In the data that follows, find the line with "The run was"; transcribe it, every later line up to the one with "Wanted: the screened", and that line as well, exactly and with no others.

#####
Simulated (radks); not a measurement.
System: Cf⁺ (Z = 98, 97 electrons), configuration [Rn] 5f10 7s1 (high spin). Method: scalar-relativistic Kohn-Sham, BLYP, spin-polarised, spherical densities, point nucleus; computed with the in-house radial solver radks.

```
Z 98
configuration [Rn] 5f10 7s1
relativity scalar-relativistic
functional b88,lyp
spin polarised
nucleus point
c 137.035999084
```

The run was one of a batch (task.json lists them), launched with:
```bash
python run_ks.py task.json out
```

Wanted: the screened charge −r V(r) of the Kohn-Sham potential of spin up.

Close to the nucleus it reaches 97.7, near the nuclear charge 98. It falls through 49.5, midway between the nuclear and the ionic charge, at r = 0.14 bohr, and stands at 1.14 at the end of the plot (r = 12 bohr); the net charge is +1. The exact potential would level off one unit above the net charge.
#####

• **Answer section**:
The run was one of a batch (task.json lists them), launched with:
```bash
python run_ks.py task.json out
```

Wanted: the screened charge −r V(r) of the Kohn-Sham potential of spin up.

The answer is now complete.